/---
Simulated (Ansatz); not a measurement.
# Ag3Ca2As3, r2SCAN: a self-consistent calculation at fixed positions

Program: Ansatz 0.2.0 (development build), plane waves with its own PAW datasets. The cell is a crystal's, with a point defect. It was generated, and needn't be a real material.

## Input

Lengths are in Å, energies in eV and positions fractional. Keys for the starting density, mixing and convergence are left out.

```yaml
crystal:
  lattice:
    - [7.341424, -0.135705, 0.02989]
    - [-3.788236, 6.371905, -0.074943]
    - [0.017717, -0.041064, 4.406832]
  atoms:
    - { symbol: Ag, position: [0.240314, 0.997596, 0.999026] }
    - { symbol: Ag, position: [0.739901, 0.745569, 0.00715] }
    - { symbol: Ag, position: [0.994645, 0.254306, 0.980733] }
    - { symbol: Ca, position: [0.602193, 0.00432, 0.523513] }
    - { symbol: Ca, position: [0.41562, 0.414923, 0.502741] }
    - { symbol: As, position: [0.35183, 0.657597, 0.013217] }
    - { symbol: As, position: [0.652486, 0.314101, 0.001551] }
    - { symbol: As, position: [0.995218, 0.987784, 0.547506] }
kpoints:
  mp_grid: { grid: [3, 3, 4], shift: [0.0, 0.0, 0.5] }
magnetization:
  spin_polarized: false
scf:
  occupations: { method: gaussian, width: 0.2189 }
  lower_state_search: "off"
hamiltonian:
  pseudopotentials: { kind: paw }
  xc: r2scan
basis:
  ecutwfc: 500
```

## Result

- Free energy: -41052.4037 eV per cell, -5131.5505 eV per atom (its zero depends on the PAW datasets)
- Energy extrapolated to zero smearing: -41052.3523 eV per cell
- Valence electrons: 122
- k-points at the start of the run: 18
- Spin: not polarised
\---

_Task item_
With the line holding "Lengths are in" as the first and the line holding "- Free energy: -41052.4037" as the last, set down that range of the entries above exactly, and nothing else.

_Written reply_
Lengths are in Å, energies in eV and positions fractional. Keys for the starting density, mixing and convergence are left out.

```yaml
crystal:
  lattice:
    - [7.341424, -0.135705, 0.02989]
    - [-3.788236, 6.371905, -0.074943]
    - [0.017717, -0.041064, 4.406832]
  atoms:
    - { symbol: Ag, position: [0.240314, 0.997596, 0.999026] }
    - { symbol: Ag, position: [0.739901, 0.745569, 0.00715] }
    - { symbol: Ag, position: [0.994645, 0.254306, 0.980733] }
    - { symbol: Ca, position: [0.602193, 0.00432, 0.523513] }
    - { symbol: Ca, position: [0.41562, 0.414923, 0.502741] }
    - { symbol: As, position: [0.35183, 0.657597, 0.013217] }
    - { symbol: As, position: [0.652486, 0.314101, 0.001551] }
    - { symbol: As, position: [0.995218, 0.987784, 0.547506] }
kpoints:
  mp_grid: { grid: [3, 3, 4], shift: [0.0, 0.0, 0.5] }
magnetization:
  spin_polarized: false
scf:
  occupations: { method: gaussian, width: 0.2189 }
  lower_state_search: "off"
hamiltonian:
  pseudopotentials: { kind: paw }
  xc: r2scan
basis:
  ecutwfc: 500
```

## Result

- Free energy: -41052.4037 eV per cell, -5131.5505 eV per atom (its zero depends on the PAW datasets)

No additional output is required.